Excerpted records>
....
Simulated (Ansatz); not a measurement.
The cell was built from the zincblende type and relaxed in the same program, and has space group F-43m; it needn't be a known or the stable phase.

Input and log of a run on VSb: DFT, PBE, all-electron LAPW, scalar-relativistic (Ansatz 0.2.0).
....

Using the listing above, transcribe every entry exactly.

Simulated (Ansatz); not a measurement.
The cell was built from the zincblende type and relaxed in the same program, and has space group F-43m; it needn't be a known or the stable phase.

Input and log of a run on VSb: DFT, PBE, all-electron LAPW, scalar-relativistic (Ansatz 0.2.0).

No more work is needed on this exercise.